= = = = = = =

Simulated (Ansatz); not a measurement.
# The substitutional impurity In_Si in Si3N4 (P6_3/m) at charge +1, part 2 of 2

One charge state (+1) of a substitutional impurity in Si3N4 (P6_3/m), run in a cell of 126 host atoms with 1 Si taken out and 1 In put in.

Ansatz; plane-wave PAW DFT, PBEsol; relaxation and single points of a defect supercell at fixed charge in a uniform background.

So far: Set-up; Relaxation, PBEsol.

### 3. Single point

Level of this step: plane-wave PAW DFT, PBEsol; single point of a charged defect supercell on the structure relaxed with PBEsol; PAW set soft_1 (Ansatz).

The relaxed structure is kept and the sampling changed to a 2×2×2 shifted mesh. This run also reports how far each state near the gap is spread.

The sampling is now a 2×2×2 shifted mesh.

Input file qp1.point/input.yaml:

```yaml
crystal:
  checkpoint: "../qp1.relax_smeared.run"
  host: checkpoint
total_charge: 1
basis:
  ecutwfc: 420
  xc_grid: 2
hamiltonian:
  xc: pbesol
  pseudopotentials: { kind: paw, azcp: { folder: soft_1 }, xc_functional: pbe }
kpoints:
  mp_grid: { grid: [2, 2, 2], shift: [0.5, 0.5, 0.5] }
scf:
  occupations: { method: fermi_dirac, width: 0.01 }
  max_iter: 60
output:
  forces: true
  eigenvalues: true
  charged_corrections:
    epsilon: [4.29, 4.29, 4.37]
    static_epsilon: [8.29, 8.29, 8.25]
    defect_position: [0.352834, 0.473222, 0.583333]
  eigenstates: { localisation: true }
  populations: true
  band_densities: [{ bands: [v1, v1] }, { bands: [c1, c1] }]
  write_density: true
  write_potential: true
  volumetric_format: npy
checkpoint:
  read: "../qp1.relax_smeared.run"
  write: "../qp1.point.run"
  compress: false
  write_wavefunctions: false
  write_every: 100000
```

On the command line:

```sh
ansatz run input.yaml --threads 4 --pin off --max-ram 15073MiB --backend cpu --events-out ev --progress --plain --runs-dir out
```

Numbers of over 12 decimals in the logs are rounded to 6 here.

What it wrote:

= = = = = = =

Work request: Retype exactly the lines from the start of the entries through the one with "### 3. Single point"; include both ends.

Result:
Simulated (Ansatz); not a measurement.
# The substitutional impurity In_Si in Si3N4 (P6_3/m) at charge +1, part 2 of 2

One charge state (+1) of a substitutional impurity in Si3N4 (P6_3/m), run in a cell of 126 host atoms with 1 Si taken out and 1 In put in.

Ansatz; plane-wave PAW DFT, PBEsol; relaxation and single points of a defect supercell at fixed charge in a uniform background.

So far: Set-up; Relaxation, PBEsol.

### 3. Single point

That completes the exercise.